**** Recorded information

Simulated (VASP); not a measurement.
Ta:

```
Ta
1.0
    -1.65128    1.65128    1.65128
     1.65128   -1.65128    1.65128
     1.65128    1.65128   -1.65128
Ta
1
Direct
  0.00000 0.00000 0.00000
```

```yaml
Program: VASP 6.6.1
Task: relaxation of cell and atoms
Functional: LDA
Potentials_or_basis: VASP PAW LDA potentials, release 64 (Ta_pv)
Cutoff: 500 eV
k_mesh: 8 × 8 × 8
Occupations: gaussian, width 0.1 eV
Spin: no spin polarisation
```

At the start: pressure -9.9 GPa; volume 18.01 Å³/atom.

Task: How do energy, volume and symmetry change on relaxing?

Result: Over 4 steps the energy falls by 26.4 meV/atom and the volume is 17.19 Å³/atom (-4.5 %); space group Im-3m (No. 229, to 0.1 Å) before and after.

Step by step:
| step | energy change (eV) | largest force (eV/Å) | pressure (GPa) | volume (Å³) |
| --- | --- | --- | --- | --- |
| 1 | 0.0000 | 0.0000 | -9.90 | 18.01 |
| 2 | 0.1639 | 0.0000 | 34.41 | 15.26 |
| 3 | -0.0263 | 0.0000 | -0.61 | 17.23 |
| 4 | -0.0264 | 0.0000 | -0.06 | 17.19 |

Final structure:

********

Work order> Nothing but the complete listing, repeated exactly, belongs in the answer.

Exercise solution>
Simulated (VASP); not a measurement.
Ta:

```
Ta
1.0
    -1.65128    1.65128    1.65128
     1.65128   -1.65128    1.65128
     1.65128    1.65128   -1.65128
Ta
1
Direct
  0.00000 0.00000 0.00000
```

```yaml
Program: VASP 6.6.1
Task: relaxation of cell and atoms
Functional: LDA
Potentials_or_basis: VASP PAW LDA potentials, release 64 (Ta_pv)
Cutoff: 500 eV
k_mesh: 8 × 8 × 8
Occupations: gaussian, width 0.1 eV
Spin: no spin polarisation
```

At the start: pressure -9.9 GPa; volume 18.01 Å³/atom.

Task: How do energy, volume and symmetry change on relaxing?

Result: Over 4 steps the energy falls by 26.4 meV/atom and the volume is 17.19 Å³/atom (-4.5 %); space group Im-3m (No. 229, to 0.1 Å) before and after.

Step by step:
| step | energy change (eV) | largest force (eV/Å) | pressure (GPa) | volume (Å³) |
| --- | --- | --- | --- | --- |
| 1 | 0.0000 | 0.0000 | -9.90 | 18.01 |
| 2 | 0.1639 | 0.0000 | 34.41 | 15.26 |
| 3 | -0.0263 | 0.0000 | -0.61 | 17.23 |
| 4 | -0.0264 | 0.0000 | -0.06 | 17.19 |

Final structure:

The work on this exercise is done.